■ **EXTRACTED ENTRIES**
<<<<
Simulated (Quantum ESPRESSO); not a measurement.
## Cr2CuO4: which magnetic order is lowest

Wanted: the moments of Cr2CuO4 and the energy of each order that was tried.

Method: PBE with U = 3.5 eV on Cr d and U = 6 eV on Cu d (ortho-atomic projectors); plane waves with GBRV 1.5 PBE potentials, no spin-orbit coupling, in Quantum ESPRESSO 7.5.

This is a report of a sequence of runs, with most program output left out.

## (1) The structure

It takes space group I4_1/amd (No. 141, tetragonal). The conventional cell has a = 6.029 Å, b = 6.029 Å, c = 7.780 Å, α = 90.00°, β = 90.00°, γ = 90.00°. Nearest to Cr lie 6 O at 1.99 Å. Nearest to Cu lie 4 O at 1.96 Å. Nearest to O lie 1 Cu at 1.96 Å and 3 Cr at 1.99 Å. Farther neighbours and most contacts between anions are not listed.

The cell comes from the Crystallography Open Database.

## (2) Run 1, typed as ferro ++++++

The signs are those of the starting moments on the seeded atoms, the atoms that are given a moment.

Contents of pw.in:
>>>>

■ **ASSIGNMENT**
Retype each line of the data exactly as it reads.

■ **RESPONSE AREA**
Simulated (Quantum ESPRESSO); not a measurement.
## Cr2CuO4: which magnetic order is lowest

Wanted: the moments of Cr2CuO4 and the energy of each order that was tried.

Method: PBE with U = 3.5 eV on Cr d and U = 6 eV on Cu d (ortho-atomic projectors); plane waves with GBRV 1.5 PBE potentials, no spin-orbit coupling, in Quantum ESPRESSO 7.5.

This is a report of a sequence of runs, with most program output left out.

## (1) The structure

It takes space group I4_1/amd (No. 141, tetragonal). The conventional cell has a = 6.029 Å, b = 6.029 Å, c = 7.780 Å, α = 90.00°, β = 90.00°, γ = 90.00°. Nearest to Cr lie 6 O at 1.99 Å. Nearest to Cu lie 4 O at 1.96 Å. Nearest to O lie 1 Cu at 1.96 Å and 3 Cr at 1.99 Å. Farther neighbours and most contacts between anions are not listed.

The cell comes from the Crystallography Open Database.

## (2) Run 1, typed as ferro ++++++

The signs are those of the starting moments on the seeded atoms, the atoms that are given a moment.

Contents of pw.in:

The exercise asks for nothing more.